Exercise
The lines to reproduce from the material below are those from the one containing "The driver reads" through the one containing "Q: Estimate the", both included; write them out exactly and add nothing.

━━━━━━━━━━━━━━━━━━━━

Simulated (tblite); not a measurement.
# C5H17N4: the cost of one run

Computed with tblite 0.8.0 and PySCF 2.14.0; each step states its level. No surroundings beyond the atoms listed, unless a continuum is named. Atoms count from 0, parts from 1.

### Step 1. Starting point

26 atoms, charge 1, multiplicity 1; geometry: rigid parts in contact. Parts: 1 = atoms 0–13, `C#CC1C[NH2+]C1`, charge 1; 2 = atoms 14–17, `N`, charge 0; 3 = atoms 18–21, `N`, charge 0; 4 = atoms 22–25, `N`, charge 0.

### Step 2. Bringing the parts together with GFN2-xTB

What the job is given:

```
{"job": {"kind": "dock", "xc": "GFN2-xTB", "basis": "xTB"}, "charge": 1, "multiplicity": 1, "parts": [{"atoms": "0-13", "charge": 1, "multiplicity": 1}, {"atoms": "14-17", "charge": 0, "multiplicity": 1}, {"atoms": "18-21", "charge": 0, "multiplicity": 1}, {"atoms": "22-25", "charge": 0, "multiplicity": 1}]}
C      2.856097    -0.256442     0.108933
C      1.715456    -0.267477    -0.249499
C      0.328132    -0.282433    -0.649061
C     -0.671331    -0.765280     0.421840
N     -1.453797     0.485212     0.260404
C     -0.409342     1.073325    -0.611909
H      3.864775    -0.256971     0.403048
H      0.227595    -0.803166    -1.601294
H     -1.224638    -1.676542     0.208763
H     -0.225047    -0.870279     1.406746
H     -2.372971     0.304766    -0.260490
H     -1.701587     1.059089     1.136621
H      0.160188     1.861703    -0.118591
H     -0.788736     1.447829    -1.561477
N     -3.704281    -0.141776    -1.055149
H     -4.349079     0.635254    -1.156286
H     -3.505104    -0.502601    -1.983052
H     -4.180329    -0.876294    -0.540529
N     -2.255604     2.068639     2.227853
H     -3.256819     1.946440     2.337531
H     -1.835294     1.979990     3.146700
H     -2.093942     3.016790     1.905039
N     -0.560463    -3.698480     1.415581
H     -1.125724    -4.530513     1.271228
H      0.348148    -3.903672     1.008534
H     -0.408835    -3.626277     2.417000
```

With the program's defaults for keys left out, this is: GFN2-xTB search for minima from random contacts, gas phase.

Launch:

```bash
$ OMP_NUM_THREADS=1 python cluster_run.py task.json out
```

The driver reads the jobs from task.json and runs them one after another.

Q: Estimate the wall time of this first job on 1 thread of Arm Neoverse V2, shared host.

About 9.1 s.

━━━━━━━━━━━━━━━━━━━━

Exercise answer
The driver reads the jobs from task.json and runs them one after another.

Q: Estimate the wall time of this first job on 1 thread of Arm Neoverse V2, shared host.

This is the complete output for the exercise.